### REQUIRED ACTION
Please write out each entry below exactly as given.

------ SOURCE MATERIAL ------
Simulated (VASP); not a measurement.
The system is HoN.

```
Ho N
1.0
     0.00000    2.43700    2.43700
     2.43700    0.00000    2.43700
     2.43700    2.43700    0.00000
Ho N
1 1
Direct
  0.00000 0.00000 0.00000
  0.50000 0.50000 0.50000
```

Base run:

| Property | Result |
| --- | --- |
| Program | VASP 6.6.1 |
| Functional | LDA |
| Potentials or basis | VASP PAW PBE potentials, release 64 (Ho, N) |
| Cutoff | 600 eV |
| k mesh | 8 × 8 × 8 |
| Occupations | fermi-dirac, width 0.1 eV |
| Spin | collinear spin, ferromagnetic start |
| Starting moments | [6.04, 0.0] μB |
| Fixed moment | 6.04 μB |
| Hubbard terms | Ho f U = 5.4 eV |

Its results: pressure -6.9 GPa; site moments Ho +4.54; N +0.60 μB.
------

### WRITTEN SOLUTION
Simulated (VASP); not a measurement.
The system is HoN.

```
Ho N
1.0
     0.00000    2.43700    2.43700
     2.43700    0.00000    2.43700
     2.43700    2.43700    0.00000
Ho N
1 1
Direct
  0.00000 0.00000 0.00000
  0.50000 0.50000 0.50000
```

Base run:

| Property | Result |
| --- | --- |
| Program | VASP 6.6.1 |
| Functional | LDA |
| Potentials or basis | VASP PAW PBE potentials, release 64 (Ho, N) |
| Cutoff | 600 eV |
| k mesh | 8 × 8 × 8 |
| Occupations | fermi-dirac, width 0.1 eV |
| Spin | collinear spin, ferromagnetic start |
| Starting moments | [6.04, 0.0] μB |
| Fixed moment | 6.04 μB |
| Hubbard terms | Ho f U = 5.4 eV |

Its results: pressure -6.9 GPa; site moments Ho +4.54; N +0.60 μB.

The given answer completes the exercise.